**Data extract**
--------
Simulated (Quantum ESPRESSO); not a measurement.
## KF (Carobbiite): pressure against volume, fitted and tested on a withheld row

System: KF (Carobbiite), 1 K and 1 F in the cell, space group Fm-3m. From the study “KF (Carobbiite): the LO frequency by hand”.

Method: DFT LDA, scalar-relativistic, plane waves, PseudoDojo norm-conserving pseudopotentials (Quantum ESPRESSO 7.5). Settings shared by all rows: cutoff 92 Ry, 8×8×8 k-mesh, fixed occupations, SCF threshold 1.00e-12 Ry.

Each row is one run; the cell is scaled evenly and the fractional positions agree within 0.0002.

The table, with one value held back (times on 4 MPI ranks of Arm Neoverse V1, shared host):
--------

**Work instruction**
Retype the whole listing above exactly as it appears.

**Expected answer**
Simulated (Quantum ESPRESSO); not a measurement.
## KF (Carobbiite): pressure against volume, fitted and tested on a withheld row

System: KF (Carobbiite), 1 K and 1 F in the cell, space group Fm-3m. From the study “KF (Carobbiite): the LO frequency by hand”.

Method: DFT LDA, scalar-relativistic, plane waves, PseudoDojo norm-conserving pseudopotentials (Quantum ESPRESSO 7.5). Settings shared by all rows: cutoff 92 Ry, 8×8×8 k-mesh, fixed occupations, SCF threshold 1.00e-12 Ry.

Each row is one run; the cell is scaled evenly and the fractional positions agree within 0.0002.

The table, with one value held back (times on 4 MPI ranks of Arm Neoverse V1, shared host):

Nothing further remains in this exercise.